-- -- --
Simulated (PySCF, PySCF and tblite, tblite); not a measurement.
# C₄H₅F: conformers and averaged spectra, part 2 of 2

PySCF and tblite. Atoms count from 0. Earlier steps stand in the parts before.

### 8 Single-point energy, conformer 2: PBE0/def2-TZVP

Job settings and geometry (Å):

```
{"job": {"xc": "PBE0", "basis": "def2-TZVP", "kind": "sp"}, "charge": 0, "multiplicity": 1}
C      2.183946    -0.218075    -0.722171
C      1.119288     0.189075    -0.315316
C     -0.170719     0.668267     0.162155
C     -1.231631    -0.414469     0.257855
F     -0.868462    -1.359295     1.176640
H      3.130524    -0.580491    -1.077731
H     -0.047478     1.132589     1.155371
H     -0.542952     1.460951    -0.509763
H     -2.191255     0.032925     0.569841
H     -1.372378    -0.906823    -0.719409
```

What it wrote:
-- -- --

■ **ACTIVITY**:
In the listing above, please print only the lines from the first one to the line where "### 8 Single-point" appears, exactly as written, both of those lines included.

■ **TASK RESPONSE**:
Simulated (PySCF, PySCF and tblite, tblite); not a measurement.
# C₄H₅F: conformers and averaged spectra, part 2 of 2

PySCF and tblite. Atoms count from 0. Earlier steps stand in the parts before.

### 8 Single-point energy, conformer 2: PBE0/def2-TZVP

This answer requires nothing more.